● Required action
Locate the line that contains "Alike in both" in the entries below, then repeat it and every following line through the line that contains "Answer: gap on", exactly, and no others.

● Dataset entries
★ ★ ★ ★ ★ ★ ★
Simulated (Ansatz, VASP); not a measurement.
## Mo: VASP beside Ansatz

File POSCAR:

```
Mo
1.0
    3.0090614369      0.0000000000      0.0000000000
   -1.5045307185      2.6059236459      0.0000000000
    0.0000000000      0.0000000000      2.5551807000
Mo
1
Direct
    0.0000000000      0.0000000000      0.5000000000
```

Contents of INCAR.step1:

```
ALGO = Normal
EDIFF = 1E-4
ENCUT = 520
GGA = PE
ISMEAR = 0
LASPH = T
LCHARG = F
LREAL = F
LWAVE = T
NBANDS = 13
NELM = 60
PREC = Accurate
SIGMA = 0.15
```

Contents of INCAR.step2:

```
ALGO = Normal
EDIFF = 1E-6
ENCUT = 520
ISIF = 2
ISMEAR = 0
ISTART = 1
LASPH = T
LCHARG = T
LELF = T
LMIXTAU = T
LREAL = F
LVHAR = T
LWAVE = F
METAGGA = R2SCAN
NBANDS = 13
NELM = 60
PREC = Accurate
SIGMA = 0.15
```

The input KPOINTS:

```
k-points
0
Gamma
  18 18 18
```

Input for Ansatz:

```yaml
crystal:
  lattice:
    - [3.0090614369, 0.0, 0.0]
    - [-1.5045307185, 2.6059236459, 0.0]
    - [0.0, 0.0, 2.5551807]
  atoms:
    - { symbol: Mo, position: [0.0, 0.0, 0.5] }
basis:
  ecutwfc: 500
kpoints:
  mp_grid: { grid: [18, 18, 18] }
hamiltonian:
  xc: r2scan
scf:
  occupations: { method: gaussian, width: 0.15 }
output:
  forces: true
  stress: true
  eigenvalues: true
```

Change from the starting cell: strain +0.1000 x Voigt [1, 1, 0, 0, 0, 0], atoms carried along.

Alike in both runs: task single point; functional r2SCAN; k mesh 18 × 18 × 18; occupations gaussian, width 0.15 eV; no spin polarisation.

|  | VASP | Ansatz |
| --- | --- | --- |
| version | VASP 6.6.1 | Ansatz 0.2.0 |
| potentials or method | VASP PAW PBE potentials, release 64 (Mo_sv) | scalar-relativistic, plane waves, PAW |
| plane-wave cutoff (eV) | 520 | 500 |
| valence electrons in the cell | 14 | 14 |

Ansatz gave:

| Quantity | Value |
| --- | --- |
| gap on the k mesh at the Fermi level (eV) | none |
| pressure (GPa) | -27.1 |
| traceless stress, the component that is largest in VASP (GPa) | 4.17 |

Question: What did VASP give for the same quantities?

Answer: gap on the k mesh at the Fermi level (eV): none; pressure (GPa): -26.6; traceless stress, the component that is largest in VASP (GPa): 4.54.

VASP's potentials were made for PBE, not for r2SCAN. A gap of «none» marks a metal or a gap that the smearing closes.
★ ★ ★ ★ ★ ★ ★

● Response box
Alike in both runs: task single point; functional r2SCAN; k mesh 18 × 18 × 18; occupations gaussian, width 0.15 eV; no spin polarisation.

|  | VASP | Ansatz |
| --- | --- | --- |
| version | VASP 6.6.1 | Ansatz 0.2.0 |
| potentials or method | VASP PAW PBE potentials, release 64 (Mo_sv) | scalar-relativistic, plane waves, PAW |
| plane-wave cutoff (eV) | 520 | 500 |
| valence electrons in the cell | 14 | 14 |

Ansatz gave:

| Quantity | Value |
| --- | --- |
| gap on the k mesh at the Fermi level (eV) | none |
| pressure (GPa) | -27.1 |
| traceless stress, the component that is largest in VASP (GPa) | 4.17 |

Question: What did VASP give for the same quantities?

Answer: gap on the k mesh at the Fermi level (eV): none; pressure (GPa): -26.6; traceless stress, the component that is largest in VASP (GPa): 4.54.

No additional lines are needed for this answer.